Extracted records ->
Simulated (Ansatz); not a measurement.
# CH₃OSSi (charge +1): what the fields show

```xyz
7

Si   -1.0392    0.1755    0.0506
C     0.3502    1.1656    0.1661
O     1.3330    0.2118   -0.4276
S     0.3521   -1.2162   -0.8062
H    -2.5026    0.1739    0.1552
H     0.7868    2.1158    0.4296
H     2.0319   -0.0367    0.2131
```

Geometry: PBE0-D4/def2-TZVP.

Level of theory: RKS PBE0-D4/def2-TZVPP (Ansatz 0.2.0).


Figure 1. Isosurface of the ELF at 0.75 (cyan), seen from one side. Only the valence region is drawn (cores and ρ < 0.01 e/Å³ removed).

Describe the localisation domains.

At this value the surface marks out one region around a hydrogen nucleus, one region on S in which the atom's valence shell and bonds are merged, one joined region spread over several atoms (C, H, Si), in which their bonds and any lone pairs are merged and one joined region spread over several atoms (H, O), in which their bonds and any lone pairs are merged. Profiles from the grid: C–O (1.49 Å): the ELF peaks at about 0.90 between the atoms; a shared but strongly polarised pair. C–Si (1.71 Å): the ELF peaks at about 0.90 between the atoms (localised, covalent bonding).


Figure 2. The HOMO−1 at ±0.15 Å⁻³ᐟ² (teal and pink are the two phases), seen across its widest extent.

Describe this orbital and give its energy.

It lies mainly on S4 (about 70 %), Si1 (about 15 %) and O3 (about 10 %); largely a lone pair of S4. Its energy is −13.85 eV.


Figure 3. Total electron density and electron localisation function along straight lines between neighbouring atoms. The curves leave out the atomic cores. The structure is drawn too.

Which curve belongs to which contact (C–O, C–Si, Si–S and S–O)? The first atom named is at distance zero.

Activity -> The records need to be set down again without a single difference.

Reply ->
Simulated (Ansatz); not a measurement.
# CH₃OSSi (charge +1): what the fields show

```xyz
7

Si   -1.0392    0.1755    0.0506
C     0.3502    1.1656    0.1661
O     1.3330    0.2118   -0.4276
S     0.3521   -1.2162   -0.8062
H    -2.5026    0.1739    0.1552
H     0.7868    2.1158    0.4296
H     2.0319   -0.0367    0.2131
```

Geometry: PBE0-D4/def2-TZVP.

Level of theory: RKS PBE0-D4/def2-TZVPP (Ansatz 0.2.0).


Figure 1. Isosurface of the ELF at 0.75 (cyan), seen from one side. Only the valence region is drawn (cores and ρ < 0.01 e/Å³ removed).

Describe the localisation domains.

At this value the surface marks out one region around a hydrogen nucleus, one region on S in which the atom's valence shell and bonds are merged, one joined region spread over several atoms (C, H, Si), in which their bonds and any lone pairs are merged and one joined region spread over several atoms (H, O), in which their bonds and any lone pairs are merged. Profiles from the grid: C–O (1.49 Å): the ELF peaks at about 0.90 between the atoms; a shared but strongly polarised pair. C–Si (1.71 Å): the ELF peaks at about 0.90 between the atoms (localised, covalent bonding).


Figure 2. The HOMO−1 at ±0.15 Å⁻³ᐟ² (teal and pink are the two phases), seen across its widest extent.

Describe this orbital and give its energy.

It lies mainly on S4 (about 70 %), Si1 (about 15 %) and O3 (about 10 %); largely a lone pair of S4. Its energy is −13.85 eV.


Figure 3. Total electron density and electron localisation function along straight lines between neighbouring atoms. The curves leave out the atomic cores. The structure is drawn too.

Which curve belongs to which contact (C–O, C–Si, Si–S and S–O)? The first atom named is at distance zero.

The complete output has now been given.